→ Data records
□ □ □ □

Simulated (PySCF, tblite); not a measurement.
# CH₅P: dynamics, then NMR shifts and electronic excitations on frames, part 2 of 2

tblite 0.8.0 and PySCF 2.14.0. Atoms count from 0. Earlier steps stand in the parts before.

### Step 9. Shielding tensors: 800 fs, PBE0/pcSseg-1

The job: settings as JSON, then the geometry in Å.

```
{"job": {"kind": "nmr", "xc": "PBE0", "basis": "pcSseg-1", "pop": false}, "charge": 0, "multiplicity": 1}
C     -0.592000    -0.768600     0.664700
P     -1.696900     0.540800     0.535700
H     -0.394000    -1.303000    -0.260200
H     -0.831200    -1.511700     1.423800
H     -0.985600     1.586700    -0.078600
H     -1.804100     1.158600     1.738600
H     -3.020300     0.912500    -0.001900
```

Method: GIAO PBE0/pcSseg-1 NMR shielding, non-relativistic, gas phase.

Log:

□ □ □ □

→ Assignment
Everything from the first line above through the line that contains "Method: GIAO PBE0/pcSseg-1" should be duplicated exactly, please, and nothing beyond it.

→ Task answer
Simulated (PySCF, tblite); not a measurement.
# CH₅P: dynamics, then NMR shifts and electronic excitations on frames, part 2 of 2

tblite 0.8.0 and PySCF 2.14.0. Atoms count from 0. Earlier steps stand in the parts before.

### Step 9. Shielding tensors: 800 fs, PBE0/pcSseg-1

The job: settings as JSON, then the geometry in Å.

```
{"job": {"kind": "nmr", "xc": "PBE0", "basis": "pcSseg-1", "pop": false}, "charge": 0, "multiplicity": 1}
C     -0.592000    -0.768600     0.664700
P     -1.696900     0.540800     0.535700
H     -0.394000    -1.303000    -0.260200
H     -0.831200    -1.511700     1.423800
H     -0.985600     1.586700    -0.078600
H     -1.804100     1.158600     1.738600
H     -3.020300     0.912500    -0.001900
```

Method: GIAO PBE0/pcSseg-1 NMR shielding, non-relativistic, gas phase.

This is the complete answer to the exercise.